If anything in the data looks odd, keep it anyway and write the whole listing out unchanged.

→ INFORMATION PROVIDED
/---

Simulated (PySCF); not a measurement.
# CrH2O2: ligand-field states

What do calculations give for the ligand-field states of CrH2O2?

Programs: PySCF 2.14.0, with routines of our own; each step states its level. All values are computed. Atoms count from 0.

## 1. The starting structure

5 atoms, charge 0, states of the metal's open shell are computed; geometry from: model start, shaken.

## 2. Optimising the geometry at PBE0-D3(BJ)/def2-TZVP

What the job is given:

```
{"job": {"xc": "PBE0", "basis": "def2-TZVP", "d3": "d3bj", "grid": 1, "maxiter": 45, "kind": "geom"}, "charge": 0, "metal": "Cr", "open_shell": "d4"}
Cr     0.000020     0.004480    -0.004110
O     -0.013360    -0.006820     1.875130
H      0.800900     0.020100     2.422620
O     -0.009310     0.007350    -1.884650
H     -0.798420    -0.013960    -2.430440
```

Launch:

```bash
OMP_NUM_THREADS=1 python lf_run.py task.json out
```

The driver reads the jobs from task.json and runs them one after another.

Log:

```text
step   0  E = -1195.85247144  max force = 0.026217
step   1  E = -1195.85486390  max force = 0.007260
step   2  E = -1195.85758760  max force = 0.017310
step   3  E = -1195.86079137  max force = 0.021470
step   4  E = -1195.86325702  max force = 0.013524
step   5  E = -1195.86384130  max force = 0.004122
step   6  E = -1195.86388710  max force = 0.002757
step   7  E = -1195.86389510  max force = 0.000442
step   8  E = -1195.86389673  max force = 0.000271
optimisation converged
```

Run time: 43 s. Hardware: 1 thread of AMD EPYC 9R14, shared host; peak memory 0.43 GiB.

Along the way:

\---

→ TASK OUTPUT
Simulated (PySCF); not a measurement.
# CrH2O2: ligand-field states

What do calculations give for the ligand-field states of CrH2O2?

Programs: PySCF 2.14.0, with routines of our own; each step states its level. All values are computed. Atoms count from 0.

## 1. The starting structure

5 atoms, charge 0, states of the metal's open shell are computed; geometry from: model start, shaken.

## 2. Optimising the geometry at PBE0-D3(BJ)/def2-TZVP

What the job is given:

```
{"job": {"xc": "PBE0", "basis": "def2-TZVP", "d3": "d3bj", "grid": 1, "maxiter": 45, "kind": "geom"}, "charge": 0, "metal": "Cr", "open_shell": "d4"}
Cr     0.000020     0.004480    -0.004110
O     -0.013360    -0.006820     1.875130
H      0.800900     0.020100     2.422620
O     -0.009310     0.007350    -1.884650
H     -0.798420    -0.013960    -2.430440
```

Launch:

```bash
OMP_NUM_THREADS=1 python lf_run.py task.json out
```

The driver reads the jobs from task.json and runs them one after another.

Log:

```text
step   0  E = -1195.85247144  max force = 0.026217
step   1  E = -1195.85486390  max force = 0.007260
step   2  E = -1195.85758760  max force = 0.017310
step   3  E = -1195.86079137  max force = 0.021470
step   4  E = -1195.86325702  max force = 0.013524
step   5  E = -1195.86384130  max force = 0.004122
step   6  E = -1195.86388710  max force = 0.002757
step   7  E = -1195.86389510  max force = 0.000442
step   8  E = -1195.86389673  max force = 0.000271
optimisation converged
```

Run time: 43 s. Hardware: 1 thread of AMD EPYC 9R14, shared host; peak memory 0.43 GiB.

Along the way:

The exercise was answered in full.